- Brief:
Could you return the lines below exactly, from the first line up to and including the line that holds "2.4 m_e, all valleys"?

- Extracted entries:
BEGIN

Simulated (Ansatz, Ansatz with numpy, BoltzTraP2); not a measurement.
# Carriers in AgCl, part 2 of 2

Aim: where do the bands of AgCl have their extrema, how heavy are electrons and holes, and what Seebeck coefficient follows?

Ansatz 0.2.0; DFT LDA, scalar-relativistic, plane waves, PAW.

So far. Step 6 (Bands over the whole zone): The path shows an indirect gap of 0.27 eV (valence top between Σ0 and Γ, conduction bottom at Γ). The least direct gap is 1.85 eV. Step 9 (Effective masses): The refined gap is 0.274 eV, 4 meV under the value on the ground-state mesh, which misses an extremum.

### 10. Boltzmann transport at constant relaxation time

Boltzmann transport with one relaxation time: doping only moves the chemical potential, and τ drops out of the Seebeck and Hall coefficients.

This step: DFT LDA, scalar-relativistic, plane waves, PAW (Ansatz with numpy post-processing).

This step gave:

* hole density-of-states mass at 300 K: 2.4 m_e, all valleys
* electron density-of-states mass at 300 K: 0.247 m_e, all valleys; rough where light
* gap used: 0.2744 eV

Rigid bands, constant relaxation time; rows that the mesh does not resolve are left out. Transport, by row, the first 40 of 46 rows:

END

- Response box:
Simulated (Ansatz, Ansatz with numpy, BoltzTraP2); not a measurement.
# Carriers in AgCl, part 2 of 2

Aim: where do the bands of AgCl have their extrema, how heavy are electrons and holes, and what Seebeck coefficient follows?

Ansatz 0.2.0; DFT LDA, scalar-relativistic, plane waves, PAW.

So far. Step 6 (Bands over the whole zone): The path shows an indirect gap of 0.27 eV (valence top between Σ0 and Γ, conduction bottom at Γ). The least direct gap is 1.85 eV. Step 9 (Effective masses): The refined gap is 0.274 eV, 4 meV under the value on the ground-state mesh, which misses an extremum.

### 10. Boltzmann transport at constant relaxation time

Boltzmann transport with one relaxation time: doping only moves the chemical potential, and τ drops out of the Seebeck and Hall coefficients.

This step: DFT LDA, scalar-relativistic, plane waves, PAW (Ansatz with numpy post-processing).

This step gave:

* hole density-of-states mass at 300 K: 2.4 m_e, all valleys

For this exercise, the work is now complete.